■ Activity: What is needed is an exact retyping of the records below, from the first line through the line that contains "and the energy?**".

|---|
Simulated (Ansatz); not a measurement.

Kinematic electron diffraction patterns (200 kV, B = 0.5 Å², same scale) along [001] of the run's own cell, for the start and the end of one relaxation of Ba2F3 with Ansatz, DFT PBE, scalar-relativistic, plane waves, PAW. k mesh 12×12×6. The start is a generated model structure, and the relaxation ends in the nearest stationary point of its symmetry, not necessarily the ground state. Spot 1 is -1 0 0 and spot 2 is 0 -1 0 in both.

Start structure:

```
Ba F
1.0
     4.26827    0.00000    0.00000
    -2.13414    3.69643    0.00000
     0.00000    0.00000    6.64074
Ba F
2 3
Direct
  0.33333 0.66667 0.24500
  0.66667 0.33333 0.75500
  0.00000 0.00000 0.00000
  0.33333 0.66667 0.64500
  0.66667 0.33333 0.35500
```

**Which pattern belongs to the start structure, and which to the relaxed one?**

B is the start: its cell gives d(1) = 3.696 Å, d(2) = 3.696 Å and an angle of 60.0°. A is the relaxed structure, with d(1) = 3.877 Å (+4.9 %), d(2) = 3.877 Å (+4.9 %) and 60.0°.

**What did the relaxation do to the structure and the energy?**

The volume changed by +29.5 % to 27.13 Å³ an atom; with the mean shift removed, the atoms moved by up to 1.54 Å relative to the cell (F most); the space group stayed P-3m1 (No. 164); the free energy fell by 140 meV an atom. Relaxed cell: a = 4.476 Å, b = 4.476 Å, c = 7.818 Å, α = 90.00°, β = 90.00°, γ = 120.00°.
|---|

■ Exercise answer:
Simulated (Ansatz); not a measurement.

Kinematic electron diffraction patterns (200 kV, B = 0.5 Å², same scale) along [001] of the run's own cell, for the start and the end of one relaxation of Ba2F3 with Ansatz, DFT PBE, scalar-relativistic, plane waves, PAW. k mesh 12×12×6. The start is a generated model structure, and the relaxation ends in the nearest stationary point of its symmetry, not necessarily the ground state. Spot 1 is -1 0 0 and spot 2 is 0 -1 0 in both.

Start structure:

```
Ba F
1.0
     4.26827    0.00000    0.00000
    -2.13414    3.69643    0.00000
     0.00000    0.00000    6.64074
Ba F
2 3
Direct
  0.33333 0.66667 0.24500
  0.66667 0.33333 0.75500
  0.00000 0.00000 0.00000
  0.33333 0.66667 0.64500
  0.66667 0.33333 0.35500
```

**Which pattern belongs to the start structure, and which to the relaxed one?**

B is the start: its cell gives d(1) = 3.696 Å, d(2) = 3.696 Å and an angle of 60.0°. A is the relaxed structure, with d(1) = 3.877 Å (+4.9 %), d(2) = 3.877 Å (+4.9 %) and 60.0°.

**What did the relaxation do to the structure and the energy?**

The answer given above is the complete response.